» **Action item**: Here are some records; return them all exactly.

● ● ●

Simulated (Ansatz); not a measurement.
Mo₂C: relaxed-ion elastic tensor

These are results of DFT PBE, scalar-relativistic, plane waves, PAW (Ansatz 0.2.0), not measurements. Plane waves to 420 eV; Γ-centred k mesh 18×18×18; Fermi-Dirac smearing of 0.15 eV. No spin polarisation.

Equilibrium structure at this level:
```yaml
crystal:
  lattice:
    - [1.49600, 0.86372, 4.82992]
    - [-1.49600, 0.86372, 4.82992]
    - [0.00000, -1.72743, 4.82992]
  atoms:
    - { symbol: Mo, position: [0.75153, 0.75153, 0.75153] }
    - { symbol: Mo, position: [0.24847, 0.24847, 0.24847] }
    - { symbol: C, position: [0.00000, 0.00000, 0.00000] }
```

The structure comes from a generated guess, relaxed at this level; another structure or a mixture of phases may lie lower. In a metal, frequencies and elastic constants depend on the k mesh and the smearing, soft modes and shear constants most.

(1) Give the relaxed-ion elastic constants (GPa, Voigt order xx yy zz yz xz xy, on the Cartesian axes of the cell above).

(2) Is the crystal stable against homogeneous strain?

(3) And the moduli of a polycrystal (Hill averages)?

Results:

● ● ●

» **Exercise answer**:
Simulated (Ansatz); not a measurement.
Mo₂C: relaxed-ion elastic tensor

These are results of DFT PBE, scalar-relativistic, plane waves, PAW (Ansatz 0.2.0), not measurements. Plane waves to 420 eV; Γ-centred k mesh 18×18×18; Fermi-Dirac smearing of 0.15 eV. No spin polarisation.

Equilibrium structure at this level:
```yaml
crystal:
  lattice:
    - [1.49600, 0.86372, 4.82992]
    - [-1.49600, 0.86372, 4.82992]
    - [0.00000, -1.72743, 4.82992]
  atoms:
    - { symbol: Mo, position: [0.75153, 0.75153, 0.75153] }
    - { symbol: Mo, position: [0.24847, 0.24847, 0.24847] }
    - { symbol: C, position: [0.00000, 0.00000, 0.00000] }
```

The structure comes from a generated guess, relaxed at this level; another structure or a mixture of phases may lie lower. In a metal, frequencies and elastic constants depend on the k mesh and the smearing, soft modes and shear constants most.

(1) Give the relaxed-ion elastic constants (GPa, Voigt order xx yy zz yz xz xy, on the Cartesian axes of the cell above).

(2) Is the crystal stable against homogeneous strain?

(3) And the moduli of a polycrystal (Hill averages)?

Results:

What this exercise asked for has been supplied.